Task item: Set down exactly the lines of the listing below, please, beginning with the first and ending with the line that holds "element is it?**".

'''

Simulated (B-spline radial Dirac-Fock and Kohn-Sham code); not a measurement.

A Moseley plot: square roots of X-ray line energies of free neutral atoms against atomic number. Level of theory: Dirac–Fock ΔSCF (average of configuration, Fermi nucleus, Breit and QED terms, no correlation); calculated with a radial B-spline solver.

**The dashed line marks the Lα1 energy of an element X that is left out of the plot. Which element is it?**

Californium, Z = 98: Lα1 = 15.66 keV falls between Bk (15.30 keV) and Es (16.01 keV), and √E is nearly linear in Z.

'''

Response:
Simulated (B-spline radial Dirac-Fock and Kohn-Sham code); not a measurement.

A Moseley plot: square roots of X-ray line energies of free neutral atoms against atomic number. Level of theory: Dirac–Fock ΔSCF (average of configuration, Fermi nucleus, Breit and QED terms, no correlation); calculated with a radial B-spline solver.

**The dashed line marks the Lα1 energy of an element X that is left out of the plot. Which element is it?**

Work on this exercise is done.